-=-=-=-=-

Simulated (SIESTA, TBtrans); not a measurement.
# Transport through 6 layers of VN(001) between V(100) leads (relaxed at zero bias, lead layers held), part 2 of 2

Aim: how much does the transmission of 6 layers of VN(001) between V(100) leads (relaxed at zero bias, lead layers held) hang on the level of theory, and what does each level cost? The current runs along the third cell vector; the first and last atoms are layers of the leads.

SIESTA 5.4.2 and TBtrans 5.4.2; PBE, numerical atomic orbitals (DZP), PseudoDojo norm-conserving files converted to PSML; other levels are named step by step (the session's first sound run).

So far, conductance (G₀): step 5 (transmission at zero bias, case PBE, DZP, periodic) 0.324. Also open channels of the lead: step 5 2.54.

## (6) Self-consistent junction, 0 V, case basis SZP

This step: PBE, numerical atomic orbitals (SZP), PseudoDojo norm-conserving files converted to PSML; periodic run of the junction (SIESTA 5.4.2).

-=-=-=-=-

# WORK ITEM
Reproduce the entries above exactly, but only the lines between the line holding "# Transport through" and the line holding "## (6) Self-consistent", inclusive.

# TASK RESULT
# Transport through 6 layers of VN(001) between V(100) leads (relaxed at zero bias, lead layers held), part 2 of 2

Aim: how much does the transmission of 6 layers of VN(001) between V(100) leads (relaxed at zero bias, lead layers held) hang on the level of theory, and what does each level cost? The current runs along the third cell vector; the first and last atoms are layers of the leads.

SIESTA 5.4.2 and TBtrans 5.4.2; PBE, numerical atomic orbitals (DZP), PseudoDojo norm-conserving files converted to PSML; other levels are named step by step (the session's first sound run).

So far, conductance (G₀): step 5 (transmission at zero bias, case PBE, DZP, periodic) 0.324. Also open channels of the lead: step 5 2.54.

## (6) Self-consistent junction, 0 V, case basis SZP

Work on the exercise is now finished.